▶ _SOURCE MATERIAL_:
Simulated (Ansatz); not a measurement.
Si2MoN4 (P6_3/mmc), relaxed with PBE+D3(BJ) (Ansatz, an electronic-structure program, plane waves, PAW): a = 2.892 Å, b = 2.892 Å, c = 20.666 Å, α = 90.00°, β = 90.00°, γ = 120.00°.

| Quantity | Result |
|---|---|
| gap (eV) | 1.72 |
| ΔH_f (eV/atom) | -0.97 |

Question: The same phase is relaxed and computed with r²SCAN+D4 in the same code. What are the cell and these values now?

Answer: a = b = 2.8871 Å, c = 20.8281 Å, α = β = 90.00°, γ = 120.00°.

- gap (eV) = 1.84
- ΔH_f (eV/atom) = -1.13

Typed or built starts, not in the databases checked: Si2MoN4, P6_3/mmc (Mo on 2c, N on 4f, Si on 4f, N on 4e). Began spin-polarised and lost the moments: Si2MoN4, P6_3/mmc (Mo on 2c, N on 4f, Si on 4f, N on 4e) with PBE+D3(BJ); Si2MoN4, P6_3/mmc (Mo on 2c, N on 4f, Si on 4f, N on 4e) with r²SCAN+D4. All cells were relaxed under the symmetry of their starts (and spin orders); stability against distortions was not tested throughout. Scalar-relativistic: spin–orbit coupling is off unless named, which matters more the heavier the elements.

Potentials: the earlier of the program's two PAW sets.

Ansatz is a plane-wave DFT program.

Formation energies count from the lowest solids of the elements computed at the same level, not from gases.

▶ _ACTION ITEM_: Within the material above, the line with "(eV/atom) | -0.97 |" opens the range and the line with "- ΔH_f (eV/atom) = -1.13" closes it; reproduce that range word for word.

▶ _TASK RESULT_:
| ΔH_f (eV/atom) | -0.97 |

Question: The same phase is relaxed and computed with r²SCAN+D4 in the same code. What are the cell and these values now?

Answer: a = b = 2.8871 Å, c = 20.8281 Å, α = β = 90.00°, γ = 120.00°.

- gap (eV) = 1.84
- ΔH_f (eV/atom) = -1.13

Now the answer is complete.